*** Data supplied Section Begins ***
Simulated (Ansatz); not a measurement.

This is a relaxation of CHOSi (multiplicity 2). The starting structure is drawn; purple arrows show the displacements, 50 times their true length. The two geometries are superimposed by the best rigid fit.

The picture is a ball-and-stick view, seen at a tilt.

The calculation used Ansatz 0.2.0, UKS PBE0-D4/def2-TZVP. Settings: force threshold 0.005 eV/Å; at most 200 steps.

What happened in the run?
*** Data supplied Section Ends ***

Task item:
Repeat the data word for word, starting at its first line and stopping after the line that contains "The picture is".

Answer area:
Simulated (Ansatz); not a measurement.

This is a relaxation of CHOSi (multiplicity 2). The starting structure is drawn; purple arrows show the displacements, 50 times their true length. The two geometries are superimposed by the best rigid fit.

The picture is a ball-and-stick view, seen at a tilt.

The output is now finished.